*Work instruction*.
Copy the data exactly from the line that contains "VASP 6.6.1. The" through the line that contains "### Step 4. Single point, HSE06", keeping both end lines and leaving out everything else.

Segment Open

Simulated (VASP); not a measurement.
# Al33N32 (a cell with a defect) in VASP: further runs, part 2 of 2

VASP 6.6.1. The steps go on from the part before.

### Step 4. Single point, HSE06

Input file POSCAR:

Segment Closed

*Task response*.
VASP 6.6.1. The steps go on from the part before.

### Step 4. Single point, HSE06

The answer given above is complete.